■ **Data**:
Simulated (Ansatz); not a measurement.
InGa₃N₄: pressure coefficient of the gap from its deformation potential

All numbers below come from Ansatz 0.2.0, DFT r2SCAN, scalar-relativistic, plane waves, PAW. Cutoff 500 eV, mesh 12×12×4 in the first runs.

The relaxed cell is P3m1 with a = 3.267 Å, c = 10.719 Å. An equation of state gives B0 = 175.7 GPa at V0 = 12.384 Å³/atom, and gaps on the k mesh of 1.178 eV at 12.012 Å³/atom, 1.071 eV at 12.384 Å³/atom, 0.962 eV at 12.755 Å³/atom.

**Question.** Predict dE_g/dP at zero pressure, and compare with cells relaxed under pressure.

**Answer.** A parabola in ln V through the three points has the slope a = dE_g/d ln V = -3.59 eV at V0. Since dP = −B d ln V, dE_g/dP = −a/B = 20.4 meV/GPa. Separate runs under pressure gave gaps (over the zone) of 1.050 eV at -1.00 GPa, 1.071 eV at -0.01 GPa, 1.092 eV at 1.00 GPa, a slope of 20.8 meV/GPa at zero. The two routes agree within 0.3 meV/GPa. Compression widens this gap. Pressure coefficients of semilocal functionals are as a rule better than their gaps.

■ **Requirement**: Each line above is to be copied exactly as written.

■ **Answer box**:
Simulated (Ansatz); not a measurement.
InGa₃N₄: pressure coefficient of the gap from its deformation potential

All numbers below come from Ansatz 0.2.0, DFT r2SCAN, scalar-relativistic, plane waves, PAW. Cutoff 500 eV, mesh 12×12×4 in the first runs.

The relaxed cell is P3m1 with a = 3.267 Å, c = 10.719 Å. An equation of state gives B0 = 175.7 GPa at V0 = 12.384 Å³/atom, and gaps on the k mesh of 1.178 eV at 12.012 Å³/atom, 1.071 eV at 12.384 Å³/atom, 0.962 eV at 12.755 Å³/atom.

**Question.** Predict dE_g/dP at zero pressure, and compare with cells relaxed under pressure.

**Answer.** A parabola in ln V through the three points has the slope a = dE_g/d ln V = -3.59 eV at V0. Since dP = −B d ln V, dE_g/dP = −a/B = 20.4 meV/GPa. Separate runs under pressure gave gaps (over the zone) of 1.050 eV at -1.00 GPa, 1.071 eV at -0.01 GPa, 1.092 eV at 1.00 GPa, a slope of 20.8 meV/GPa at zero. The two routes agree within 0.3 meV/GPa. Compression widens this gap. Pressure coefficients of semilocal functionals are as a rule better than their gaps.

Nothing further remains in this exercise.